Exercise - What you write should be an exact copy of the material, from its first line through the line containing "### Step 3. Curvature at the band edges".

_ _ _ _ _

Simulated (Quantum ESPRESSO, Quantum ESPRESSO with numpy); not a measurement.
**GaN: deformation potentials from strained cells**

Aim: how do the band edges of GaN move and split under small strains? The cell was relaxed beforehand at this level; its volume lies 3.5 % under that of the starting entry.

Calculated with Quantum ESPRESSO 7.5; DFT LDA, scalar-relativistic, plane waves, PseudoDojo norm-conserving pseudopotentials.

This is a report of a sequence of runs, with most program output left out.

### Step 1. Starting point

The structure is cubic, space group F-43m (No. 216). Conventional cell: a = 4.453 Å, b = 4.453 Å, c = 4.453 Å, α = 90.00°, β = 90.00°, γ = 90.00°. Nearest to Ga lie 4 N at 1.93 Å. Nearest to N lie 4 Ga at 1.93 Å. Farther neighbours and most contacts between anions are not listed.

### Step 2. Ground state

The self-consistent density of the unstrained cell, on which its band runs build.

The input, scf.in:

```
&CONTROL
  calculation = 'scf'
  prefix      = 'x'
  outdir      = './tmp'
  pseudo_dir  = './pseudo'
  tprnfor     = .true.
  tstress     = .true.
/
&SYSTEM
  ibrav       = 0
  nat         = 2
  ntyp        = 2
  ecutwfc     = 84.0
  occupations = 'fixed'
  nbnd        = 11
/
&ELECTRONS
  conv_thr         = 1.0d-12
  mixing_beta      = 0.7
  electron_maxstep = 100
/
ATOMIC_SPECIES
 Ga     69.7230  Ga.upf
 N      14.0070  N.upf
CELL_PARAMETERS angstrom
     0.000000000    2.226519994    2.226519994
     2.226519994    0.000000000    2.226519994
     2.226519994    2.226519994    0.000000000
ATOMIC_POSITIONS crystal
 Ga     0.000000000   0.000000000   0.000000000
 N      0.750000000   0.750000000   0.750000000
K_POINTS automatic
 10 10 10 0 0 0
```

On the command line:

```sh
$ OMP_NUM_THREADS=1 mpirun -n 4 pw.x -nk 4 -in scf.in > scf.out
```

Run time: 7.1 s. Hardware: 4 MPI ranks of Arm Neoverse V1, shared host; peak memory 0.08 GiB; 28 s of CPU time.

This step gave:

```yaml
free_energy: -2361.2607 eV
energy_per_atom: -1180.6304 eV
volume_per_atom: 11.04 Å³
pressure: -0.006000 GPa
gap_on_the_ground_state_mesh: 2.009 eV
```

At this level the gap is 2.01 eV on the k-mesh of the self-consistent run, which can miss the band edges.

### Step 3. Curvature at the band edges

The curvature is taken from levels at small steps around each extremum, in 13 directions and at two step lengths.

_ _ _ _ _

Answer space -
Simulated (Quantum ESPRESSO, Quantum ESPRESSO with numpy); not a measurement.
**GaN: deformation potentials from strained cells**

Aim: how do the band edges of GaN move and split under small strains? The cell was relaxed beforehand at this level; its volume lies 3.5 % under that of the starting entry.

Calculated with Quantum ESPRESSO 7.5; DFT LDA, scalar-relativistic, plane waves, PseudoDojo norm-conserving pseudopotentials.

This is a report of a sequence of runs, with most program output left out.

### Step 1. Starting point

The structure is cubic, space group F-43m (No. 216). Conventional cell: a = 4.453 Å, b = 4.453 Å, c = 4.453 Å, α = 90.00°, β = 90.00°, γ = 90.00°. Nearest to Ga lie 4 N at 1.93 Å. Nearest to N lie 4 Ga at 1.93 Å. Farther neighbours and most contacts between anions are not listed.

### Step 2. Ground state

The self-consistent density of the unstrained cell, on which its band runs build.

The input, scf.in:

```
&CONTROL
  calculation = 'scf'
  prefix      = 'x'
  outdir      = './tmp'
  pseudo_dir  = './pseudo'
  tprnfor     = .true.
  tstress     = .true.
/
&SYSTEM
  ibrav       = 0
  nat         = 2
  ntyp        = 2
  ecutwfc     = 84.0
  occupations = 'fixed'
  nbnd        = 11
/
&ELECTRONS
  conv_thr         = 1.0d-12
  mixing_beta      = 0.7
  electron_maxstep = 100
/
ATOMIC_SPECIES
 Ga     69.7230  Ga.upf
 N      14.0070  N.upf
CELL_PARAMETERS angstrom
     0.000000000    2.226519994    2.226519994
     2.226519994    0.000000000    2.226519994
     2.226519994    2.226519994    0.000000000
ATOMIC_POSITIONS crystal
 Ga     0.000000000   0.000000000   0.000000000
 N      0.750000000   0.750000000   0.750000000
K_POINTS automatic
 10 10 10 0 0 0
```

On the command line:

```sh
$ OMP_NUM_THREADS=1 mpirun -n 4 pw.x -nk 4 -in scf.in > scf.out
```

Run time: 7.1 s. Hardware: 4 MPI ranks of Arm Neoverse V1, shared host; peak memory 0.08 GiB; 28 s of CPU time.

This step gave:

```yaml
free_energy: -2361.2607 eV
energy_per_atom: -1180.6304 eV
volume_per_atom: 11.04 Å³
pressure: -0.006000 GPa
gap_on_the_ground_state_mesh: 2.009 eV
```

At this level the gap is 2.01 eV on the k-mesh of the self-consistent run, which can miss the band edges.

### Step 3. Curvature at the band edges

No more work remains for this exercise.